## Extracted information
>>>>

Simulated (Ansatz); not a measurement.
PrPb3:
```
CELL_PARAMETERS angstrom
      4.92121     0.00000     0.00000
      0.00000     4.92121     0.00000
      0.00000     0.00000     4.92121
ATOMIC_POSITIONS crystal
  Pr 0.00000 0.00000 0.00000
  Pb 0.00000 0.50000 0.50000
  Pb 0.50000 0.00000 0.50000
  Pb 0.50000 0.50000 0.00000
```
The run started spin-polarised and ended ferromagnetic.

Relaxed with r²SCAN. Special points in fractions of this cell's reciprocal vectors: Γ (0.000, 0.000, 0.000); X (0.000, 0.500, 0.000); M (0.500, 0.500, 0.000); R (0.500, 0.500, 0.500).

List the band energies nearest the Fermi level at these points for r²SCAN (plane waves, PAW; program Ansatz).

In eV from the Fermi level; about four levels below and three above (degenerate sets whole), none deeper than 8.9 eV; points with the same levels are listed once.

<<<<

## Work instruction
Print exactly the lines above from the one with "Relaxed with r²SCAN." to the one with "List the band", including both.

## Written response
Relaxed with r²SCAN. Special points in fractions of this cell's reciprocal vectors: Γ (0.000, 0.000, 0.000); X (0.000, 0.500, 0.000); M (0.500, 0.500, 0.000); R (0.500, 0.500, 0.500).

List the band energies nearest the Fermi level at these points for r²SCAN (plane waves, PAW; program Ansatz).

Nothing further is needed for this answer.